Dataset:
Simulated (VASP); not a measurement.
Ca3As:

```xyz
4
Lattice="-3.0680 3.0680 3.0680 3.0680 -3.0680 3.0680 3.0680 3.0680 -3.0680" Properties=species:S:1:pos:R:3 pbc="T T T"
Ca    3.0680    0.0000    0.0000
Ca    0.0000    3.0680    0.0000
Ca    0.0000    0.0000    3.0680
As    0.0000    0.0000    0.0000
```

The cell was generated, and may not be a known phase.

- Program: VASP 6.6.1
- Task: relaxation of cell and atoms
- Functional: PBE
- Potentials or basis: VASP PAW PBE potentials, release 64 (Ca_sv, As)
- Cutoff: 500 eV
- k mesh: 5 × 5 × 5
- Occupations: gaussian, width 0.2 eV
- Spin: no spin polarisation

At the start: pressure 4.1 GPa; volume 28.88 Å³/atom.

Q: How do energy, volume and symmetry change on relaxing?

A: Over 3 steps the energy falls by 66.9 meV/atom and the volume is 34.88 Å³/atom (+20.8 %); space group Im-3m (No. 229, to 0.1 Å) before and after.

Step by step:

Exercise: After locating the line holding "At the start: pressure" above, output exactly that line and every line after it through the line holding "A: Over 3 steps". Include nothing else.

Task output:
At the start: pressure 4.1 GPa; volume 28.88 Å³/atom.

Q: How do energy, volume and symmetry change on relaxing?

A: Over 3 steps the energy falls by 66.9 meV/atom and the volume is 34.88 Å³/atom (+20.8 %); space group Im-3m (No. 229, to 0.1 Å) before and after.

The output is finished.